§ **Information supplied**
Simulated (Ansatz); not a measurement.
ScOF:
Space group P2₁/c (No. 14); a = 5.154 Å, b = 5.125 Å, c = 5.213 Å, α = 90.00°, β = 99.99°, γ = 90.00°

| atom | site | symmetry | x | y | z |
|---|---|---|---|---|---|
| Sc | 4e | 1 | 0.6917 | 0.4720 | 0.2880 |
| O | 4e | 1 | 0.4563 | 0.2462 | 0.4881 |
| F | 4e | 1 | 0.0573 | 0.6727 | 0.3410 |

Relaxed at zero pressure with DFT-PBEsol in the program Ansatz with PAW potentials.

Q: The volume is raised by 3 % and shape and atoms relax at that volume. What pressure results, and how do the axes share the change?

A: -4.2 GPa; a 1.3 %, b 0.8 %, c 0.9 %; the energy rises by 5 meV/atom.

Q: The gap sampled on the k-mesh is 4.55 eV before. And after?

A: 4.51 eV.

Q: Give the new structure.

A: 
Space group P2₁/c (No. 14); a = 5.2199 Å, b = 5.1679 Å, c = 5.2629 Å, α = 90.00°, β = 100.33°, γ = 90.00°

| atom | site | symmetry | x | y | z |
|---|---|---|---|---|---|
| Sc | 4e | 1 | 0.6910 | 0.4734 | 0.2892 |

§ **Exercise**
Will you return exactly the lines above from the one with "Relaxed at zero" down to the one with "A: 4.51 eV.", counting both as part of the range?

§ **Response box**
Relaxed at zero pressure with DFT-PBEsol in the program Ansatz with PAW potentials.

Q: The volume is raised by 3 % and shape and atoms relax at that volume. What pressure results, and how do the axes share the change?

A: -4.2 GPa; a 1.3 %, b 0.8 %, c 0.9 %; the energy rises by 5 meV/atom.

Q: The gap sampled on the k-mesh is 4.55 eV before. And after?

A: 4.51 eV.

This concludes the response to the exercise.